● **Requirement**: Somewhere below, one line contains "(Å³/atom) | 22.39 |" and a later line contains "Problem. What did". Output those two lines and everything between them exactly, and nothing else.

● **Entries supplied**:
· · · · · · ·
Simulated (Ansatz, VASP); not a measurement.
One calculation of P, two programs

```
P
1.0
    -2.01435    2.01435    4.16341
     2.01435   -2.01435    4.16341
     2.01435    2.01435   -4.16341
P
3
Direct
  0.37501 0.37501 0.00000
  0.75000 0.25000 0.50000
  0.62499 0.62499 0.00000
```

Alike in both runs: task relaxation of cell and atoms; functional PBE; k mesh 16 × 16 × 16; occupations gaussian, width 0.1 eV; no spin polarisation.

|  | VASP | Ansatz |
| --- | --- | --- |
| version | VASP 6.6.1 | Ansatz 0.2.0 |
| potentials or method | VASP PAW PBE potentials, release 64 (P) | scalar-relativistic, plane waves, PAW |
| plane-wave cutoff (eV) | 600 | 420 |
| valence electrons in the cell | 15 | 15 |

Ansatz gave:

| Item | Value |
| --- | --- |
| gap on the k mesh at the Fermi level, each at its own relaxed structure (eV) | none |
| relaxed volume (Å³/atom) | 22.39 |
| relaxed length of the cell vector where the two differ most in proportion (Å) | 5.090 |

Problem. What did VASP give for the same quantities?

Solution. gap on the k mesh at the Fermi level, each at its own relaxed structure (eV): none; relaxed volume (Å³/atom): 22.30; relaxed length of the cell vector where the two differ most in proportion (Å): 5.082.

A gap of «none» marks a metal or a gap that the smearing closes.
· · · · · · ·

● **Written solution**:
| relaxed volume (Å³/atom) | 22.39 |
| relaxed length of the cell vector where the two differ most in proportion (Å) | 5.090 |

Problem. What did VASP give for the same quantities?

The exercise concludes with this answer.